• Brief: Below are some entries. Output each one exactly as it appears.

Content starts

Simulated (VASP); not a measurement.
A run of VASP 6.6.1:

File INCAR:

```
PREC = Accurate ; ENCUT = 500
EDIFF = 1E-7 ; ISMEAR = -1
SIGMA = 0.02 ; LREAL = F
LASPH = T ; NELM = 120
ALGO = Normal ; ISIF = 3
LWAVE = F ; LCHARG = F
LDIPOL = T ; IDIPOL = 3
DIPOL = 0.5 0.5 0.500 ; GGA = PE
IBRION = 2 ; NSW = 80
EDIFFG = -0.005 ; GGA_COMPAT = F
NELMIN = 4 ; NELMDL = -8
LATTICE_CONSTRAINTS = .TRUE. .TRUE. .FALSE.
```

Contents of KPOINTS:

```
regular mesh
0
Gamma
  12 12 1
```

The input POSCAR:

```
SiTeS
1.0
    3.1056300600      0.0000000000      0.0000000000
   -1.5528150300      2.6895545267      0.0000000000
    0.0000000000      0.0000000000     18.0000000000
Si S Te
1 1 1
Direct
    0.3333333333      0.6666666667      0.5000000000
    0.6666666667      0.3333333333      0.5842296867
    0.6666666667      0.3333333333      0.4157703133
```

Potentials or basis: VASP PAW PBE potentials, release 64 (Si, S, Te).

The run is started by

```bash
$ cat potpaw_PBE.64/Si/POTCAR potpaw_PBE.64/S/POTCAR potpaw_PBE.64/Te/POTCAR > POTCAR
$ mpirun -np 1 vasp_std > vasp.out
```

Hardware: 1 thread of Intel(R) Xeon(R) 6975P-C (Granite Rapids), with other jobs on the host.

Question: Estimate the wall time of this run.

Content ends

• Response box:
Simulated (VASP); not a measurement.
A run of VASP 6.6.1:

File INCAR:

```
PREC = Accurate ; ENCUT = 500
EDIFF = 1E-7 ; ISMEAR = -1
SIGMA = 0.02 ; LREAL = F
LASPH = T ; NELM = 120
ALGO = Normal ; ISIF = 3
LWAVE = F ; LCHARG = F
LDIPOL = T ; IDIPOL = 3
DIPOL = 0.5 0.5 0.500 ; GGA = PE
IBRION = 2 ; NSW = 80
EDIFFG = -0.005 ; GGA_COMPAT = F
NELMIN = 4 ; NELMDL = -8
LATTICE_CONSTRAINTS = .TRUE. .TRUE. .FALSE.
```

Contents of KPOINTS:

```
regular mesh
0
Gamma
  12 12 1
```

The input POSCAR:

```
SiTeS
1.0
    3.1056300600      0.0000000000      0.0000000000
   -1.5528150300      2.6895545267      0.0000000000
    0.0000000000      0.0000000000     18.0000000000
Si S Te
1 1 1
Direct
    0.3333333333      0.6666666667      0.5000000000
    0.6666666667      0.3333333333      0.5842296867
    0.6666666667      0.3333333333      0.4157703133
```

Potentials or basis: VASP PAW PBE potentials, release 64 (Si, S, Te).

The run is started by

```bash
$ cat potpaw_PBE.64/Si/POTCAR potpaw_PBE.64/S/POTCAR potpaw_PBE.64/Te/POTCAR > POTCAR
$ mpirun -np 1 vasp_std > vasp.out
```

Hardware: 1 thread of Intel(R) Xeon(R) 6975P-C (Granite Rapids), with other jobs on the host.

Question: Estimate the wall time of this run.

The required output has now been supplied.